Assignment: A complete, exact copy of the data is the required answer.

Recorded information:
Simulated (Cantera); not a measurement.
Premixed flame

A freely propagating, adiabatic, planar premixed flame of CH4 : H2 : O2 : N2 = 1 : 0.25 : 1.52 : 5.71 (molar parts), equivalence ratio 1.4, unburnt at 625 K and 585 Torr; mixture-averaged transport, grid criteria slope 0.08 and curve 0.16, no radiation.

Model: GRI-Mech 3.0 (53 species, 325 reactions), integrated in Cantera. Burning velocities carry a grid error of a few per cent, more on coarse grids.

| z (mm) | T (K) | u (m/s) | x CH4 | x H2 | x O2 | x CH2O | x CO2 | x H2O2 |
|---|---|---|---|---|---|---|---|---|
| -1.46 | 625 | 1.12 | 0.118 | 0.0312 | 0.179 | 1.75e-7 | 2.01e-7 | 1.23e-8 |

Problem solution:
Simulated (Cantera); not a measurement.
Premixed flame

A freely propagating, adiabatic, planar premixed flame of CH4 : H2 : O2 : N2 = 1 : 0.25 : 1.52 : 5.71 (molar parts), equivalence ratio 1.4, unburnt at 625 K and 585 Torr; mixture-averaged transport, grid criteria slope 0.08 and curve 0.16, no radiation.

Model: GRI-Mech 3.0 (53 species, 325 reactions), integrated in Cantera. Burning velocities carry a grid error of a few per cent, more on coarse grids.

| z (mm) | T (K) | u (m/s) | x CH4 | x H2 | x O2 | x CH2O | x CO2 | x H2O2 |
|---|---|---|---|---|---|---|---|---|
| -1.46 | 625 | 1.12 | 0.118 | 0.0312 | 0.179 | 1.75e-7 | 2.01e-7 | 1.23e-8 |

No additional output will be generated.